> _Excerpted records_
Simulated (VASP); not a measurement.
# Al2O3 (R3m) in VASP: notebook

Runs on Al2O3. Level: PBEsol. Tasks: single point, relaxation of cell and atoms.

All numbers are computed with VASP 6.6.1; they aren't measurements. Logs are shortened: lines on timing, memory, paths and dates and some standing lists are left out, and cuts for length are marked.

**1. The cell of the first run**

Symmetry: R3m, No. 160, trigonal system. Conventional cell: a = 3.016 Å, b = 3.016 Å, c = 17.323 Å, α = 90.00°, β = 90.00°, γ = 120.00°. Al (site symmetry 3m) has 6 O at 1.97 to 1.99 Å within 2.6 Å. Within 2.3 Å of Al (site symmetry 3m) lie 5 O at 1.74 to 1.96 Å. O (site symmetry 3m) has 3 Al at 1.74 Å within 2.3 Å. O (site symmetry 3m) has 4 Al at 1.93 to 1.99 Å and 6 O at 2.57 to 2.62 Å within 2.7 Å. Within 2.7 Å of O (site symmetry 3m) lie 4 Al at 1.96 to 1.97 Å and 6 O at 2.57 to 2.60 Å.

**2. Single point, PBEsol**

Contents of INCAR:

> _Work instruction_
Above are some lines. Repeat exactly, and only, those from the line that has "All numbers are" through the line that has "Single point, PBEsol**".

> _Exercise response_
All numbers are computed with VASP 6.6.1; they aren't measurements. Logs are shortened: lines on timing, memory, paths and dates and some standing lists are left out, and cuts for length are marked.

**1. The cell of the first run**

Symmetry: R3m, No. 160, trigonal system. Conventional cell: a = 3.016 Å, b = 3.016 Å, c = 17.323 Å, α = 90.00°, β = 90.00°, γ = 120.00°. Al (site symmetry 3m) has 6 O at 1.97 to 1.99 Å within 2.6 Å. Within 2.3 Å of Al (site symmetry 3m) lie 5 O at 1.74 to 1.96 Å. O (site symmetry 3m) has 3 Al at 1.74 Å within 2.3 Å. O (site symmetry 3m) has 4 Al at 1.93 to 1.99 Å and 6 O at 2.57 to 2.62 Å within 2.7 Å. Within 2.7 Å of O (site symmetry 3m) lie 4 Al at 1.96 to 1.97 Å and 6 O at 2.57 to 2.60 Å.

**2. Single point, PBEsol**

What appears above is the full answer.